**Work item**
Your output should be the lines of the entries below, exactly, from the first one through the line that holds "A diatomic species, drawn".

**Source data**
******
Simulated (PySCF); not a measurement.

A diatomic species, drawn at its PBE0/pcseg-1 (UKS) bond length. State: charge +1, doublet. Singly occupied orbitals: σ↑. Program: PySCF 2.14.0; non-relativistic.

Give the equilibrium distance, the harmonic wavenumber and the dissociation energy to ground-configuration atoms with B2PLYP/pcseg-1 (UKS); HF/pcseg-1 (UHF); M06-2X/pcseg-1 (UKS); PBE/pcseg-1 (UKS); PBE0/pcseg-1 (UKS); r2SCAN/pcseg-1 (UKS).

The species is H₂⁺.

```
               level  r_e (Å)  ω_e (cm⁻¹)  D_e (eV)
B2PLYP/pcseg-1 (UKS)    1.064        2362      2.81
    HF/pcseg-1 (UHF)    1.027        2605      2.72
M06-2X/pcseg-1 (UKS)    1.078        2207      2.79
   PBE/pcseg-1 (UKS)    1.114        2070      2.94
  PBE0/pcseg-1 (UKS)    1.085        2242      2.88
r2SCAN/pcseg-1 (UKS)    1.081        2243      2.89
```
******

**Result**
Simulated (PySCF); not a measurement.

A diatomic species, drawn at its PBE0/pcseg-1 (UKS) bond length. State: charge +1, doublet. Singly occupied orbitals: σ↑. Program: PySCF 2.14.0; non-relativistic.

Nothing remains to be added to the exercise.